Required action ->
Please write out, exactly, every line of the listing from its first line through the one that includes "So far. Step".

Excerpted records ->
Content starts

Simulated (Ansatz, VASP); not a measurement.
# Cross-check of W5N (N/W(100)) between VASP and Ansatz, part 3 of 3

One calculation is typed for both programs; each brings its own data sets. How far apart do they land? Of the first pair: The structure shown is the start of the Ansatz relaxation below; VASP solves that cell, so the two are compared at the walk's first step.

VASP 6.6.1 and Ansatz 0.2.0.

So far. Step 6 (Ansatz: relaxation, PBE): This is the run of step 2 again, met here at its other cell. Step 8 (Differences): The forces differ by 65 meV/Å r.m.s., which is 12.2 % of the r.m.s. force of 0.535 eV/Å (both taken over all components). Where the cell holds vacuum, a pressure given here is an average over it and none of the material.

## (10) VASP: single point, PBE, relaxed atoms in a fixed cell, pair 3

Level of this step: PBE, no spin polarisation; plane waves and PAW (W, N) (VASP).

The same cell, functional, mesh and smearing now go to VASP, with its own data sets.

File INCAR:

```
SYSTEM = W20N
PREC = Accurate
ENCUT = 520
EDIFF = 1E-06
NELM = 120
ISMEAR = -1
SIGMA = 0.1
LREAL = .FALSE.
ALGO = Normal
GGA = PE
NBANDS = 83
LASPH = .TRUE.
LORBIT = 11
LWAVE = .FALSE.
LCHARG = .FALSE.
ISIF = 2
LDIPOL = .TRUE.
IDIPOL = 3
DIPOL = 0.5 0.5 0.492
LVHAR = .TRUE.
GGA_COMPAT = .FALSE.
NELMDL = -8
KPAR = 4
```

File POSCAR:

Content ends

Task result ->
Simulated (Ansatz, VASP); not a measurement.
# Cross-check of W5N (N/W(100)) between VASP and Ansatz, part 3 of 3

One calculation is typed for both programs; each brings its own data sets. How far apart do they land? Of the first pair: The structure shown is the start of the Ansatz relaxation below; VASP solves that cell, so the two are compared at the walk's first step.

VASP 6.6.1 and Ansatz 0.2.0.

So far. Step 6 (Ansatz: relaxation, PBE): This is the run of step 2 again, met here at its other cell. Step 8 (Differences): The forces differ by 65 meV/Å r.m.s., which is 12.2 % of the r.m.s. force of 0.535 eV/Å (both taken over all components). Where the cell holds vacuum, a pressure given here is an average over it and none of the material.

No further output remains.